_Exercise_. Transcribe the records below. Leave nothing out and change nothing.

###
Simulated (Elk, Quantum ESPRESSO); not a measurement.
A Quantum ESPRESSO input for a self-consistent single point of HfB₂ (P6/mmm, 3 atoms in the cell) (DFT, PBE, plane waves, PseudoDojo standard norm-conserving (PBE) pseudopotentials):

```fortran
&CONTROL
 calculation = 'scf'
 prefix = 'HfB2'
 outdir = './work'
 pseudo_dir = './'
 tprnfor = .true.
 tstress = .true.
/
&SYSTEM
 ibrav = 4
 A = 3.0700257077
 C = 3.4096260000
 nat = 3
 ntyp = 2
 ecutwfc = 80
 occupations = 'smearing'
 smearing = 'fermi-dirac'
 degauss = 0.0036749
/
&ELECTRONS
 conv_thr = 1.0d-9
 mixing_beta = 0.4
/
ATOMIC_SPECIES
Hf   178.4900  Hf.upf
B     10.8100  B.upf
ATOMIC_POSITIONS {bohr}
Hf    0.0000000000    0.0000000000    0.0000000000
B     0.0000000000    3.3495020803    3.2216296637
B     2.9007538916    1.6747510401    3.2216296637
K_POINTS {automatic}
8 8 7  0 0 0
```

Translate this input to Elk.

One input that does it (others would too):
###

_Task output_.
Simulated (Elk, Quantum ESPRESSO); not a measurement.
A Quantum ESPRESSO input for a self-consistent single point of HfB₂ (P6/mmm, 3 atoms in the cell) (DFT, PBE, plane waves, PseudoDojo standard norm-conserving (PBE) pseudopotentials):

```fortran
&CONTROL
 calculation = 'scf'
 prefix = 'HfB2'
 outdir = './work'
 pseudo_dir = './'
 tprnfor = .true.
 tstress = .true.
/
&SYSTEM
 ibrav = 4
 A = 3.0700257077
 C = 3.4096260000
 nat = 3
 ntyp = 2
 ecutwfc = 80
 occupations = 'smearing'
 smearing = 'fermi-dirac'
 degauss = 0.0036749
/
&ELECTRONS
 conv_thr = 1.0d-9
 mixing_beta = 0.4
/
ATOMIC_SPECIES
Hf   178.4900  Hf.upf
B     10.8100  B.upf
ATOMIC_POSITIONS {bohr}
Hf    0.0000000000    0.0000000000    0.0000000000
B     0.0000000000    3.3495020803    3.2216296637
B     2.9007538916    1.6747510401    3.2216296637
K_POINTS {automatic}
8 8 7  0 0 0
```

Translate this input to Elk.

One input that does it (others would too):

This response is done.